Write out the material below exactly, with no line missing.

········

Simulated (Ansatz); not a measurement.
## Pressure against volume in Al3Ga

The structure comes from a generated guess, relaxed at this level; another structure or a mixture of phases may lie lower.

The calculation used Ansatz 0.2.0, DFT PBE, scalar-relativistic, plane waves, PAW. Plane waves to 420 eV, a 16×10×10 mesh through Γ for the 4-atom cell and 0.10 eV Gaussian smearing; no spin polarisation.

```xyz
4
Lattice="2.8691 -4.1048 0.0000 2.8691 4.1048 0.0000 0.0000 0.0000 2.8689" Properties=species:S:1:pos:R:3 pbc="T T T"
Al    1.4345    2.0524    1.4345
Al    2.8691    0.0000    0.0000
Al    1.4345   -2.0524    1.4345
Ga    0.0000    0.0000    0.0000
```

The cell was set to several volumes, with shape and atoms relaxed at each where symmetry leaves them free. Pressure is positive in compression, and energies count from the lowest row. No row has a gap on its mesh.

········

■ **RESPONSE**
Simulated (Ansatz); not a measurement.
## Pressure against volume in Al3Ga

The structure comes from a generated guess, relaxed at this level; another structure or a mixture of phases may lie lower.

The calculation used Ansatz 0.2.0, DFT PBE, scalar-relativistic, plane waves, PAW. Plane waves to 420 eV, a 16×10×10 mesh through Γ for the 4-atom cell and 0.10 eV Gaussian smearing; no spin polarisation.

```xyz
4
Lattice="2.8691 -4.1048 0.0000 2.8691 4.1048 0.0000 0.0000 0.0000 2.8689" Properties=species:S:1:pos:R:3 pbc="T T T"
Al    1.4345    2.0524    1.4345
Al    2.8691    0.0000    0.0000
Al    1.4345   -2.0524    1.4345
Ga    0.0000    0.0000    0.0000
```

The cell was set to several volumes, with shape and atoms relaxed at each where symmetry leaves them free. Pressure is positive in compression, and energies count from the lowest row. No row has a gap on its mesh.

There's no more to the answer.